### Work task:
Set down all of the records exactly.

Recorded information START
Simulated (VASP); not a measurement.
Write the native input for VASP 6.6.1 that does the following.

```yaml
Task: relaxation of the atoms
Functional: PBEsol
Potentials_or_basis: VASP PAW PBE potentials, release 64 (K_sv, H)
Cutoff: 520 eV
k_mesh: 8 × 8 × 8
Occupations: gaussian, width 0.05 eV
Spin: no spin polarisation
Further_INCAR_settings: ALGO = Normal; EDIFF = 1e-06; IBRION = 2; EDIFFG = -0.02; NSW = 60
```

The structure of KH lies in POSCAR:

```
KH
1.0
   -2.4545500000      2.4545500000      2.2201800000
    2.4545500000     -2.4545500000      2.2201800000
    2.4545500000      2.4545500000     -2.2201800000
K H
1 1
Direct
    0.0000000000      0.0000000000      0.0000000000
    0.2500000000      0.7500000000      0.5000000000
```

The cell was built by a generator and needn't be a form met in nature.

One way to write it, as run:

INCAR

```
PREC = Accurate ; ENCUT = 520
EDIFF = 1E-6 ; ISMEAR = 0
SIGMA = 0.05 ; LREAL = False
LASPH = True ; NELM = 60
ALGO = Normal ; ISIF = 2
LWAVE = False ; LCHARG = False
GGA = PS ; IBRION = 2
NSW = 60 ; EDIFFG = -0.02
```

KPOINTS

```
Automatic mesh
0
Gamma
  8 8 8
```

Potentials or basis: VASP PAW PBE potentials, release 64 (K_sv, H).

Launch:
Recorded information END

### Exercise response:
Simulated (VASP); not a measurement.
Write the native input for VASP 6.6.1 that does the following.

```yaml
Task: relaxation of the atoms
Functional: PBEsol
Potentials_or_basis: VASP PAW PBE potentials, release 64 (K_sv, H)
Cutoff: 520 eV
k_mesh: 8 × 8 × 8
Occupations: gaussian, width 0.05 eV
Spin: no spin polarisation
Further_INCAR_settings: ALGO = Normal; EDIFF = 1e-06; IBRION = 2; EDIFFG = -0.02; NSW = 60
```

The structure of KH lies in POSCAR:

```
KH
1.0
   -2.4545500000      2.4545500000      2.2201800000
    2.4545500000     -2.4545500000      2.2201800000
    2.4545500000      2.4545500000     -2.2201800000
K H
1 1
Direct
    0.0000000000      0.0000000000      0.0000000000
    0.2500000000      0.7500000000      0.5000000000
```

The cell was built by a generator and needn't be a form met in nature.

One way to write it, as run:

INCAR

```
PREC = Accurate ; ENCUT = 520
EDIFF = 1E-6 ; ISMEAR = 0
SIGMA = 0.05 ; LREAL = False
LASPH = True ; NELM = 60
ALGO = Normal ; ISIF = 2
LWAVE = False ; LCHARG = False
GGA = PS ; IBRION = 2
NSW = 60 ; EDIFFG = -0.02
```

KPOINTS

```
Automatic mesh
0
Gamma
  8 8 8
```

Potentials or basis: VASP PAW PBE potentials, release 64 (K_sv, H).

Launch:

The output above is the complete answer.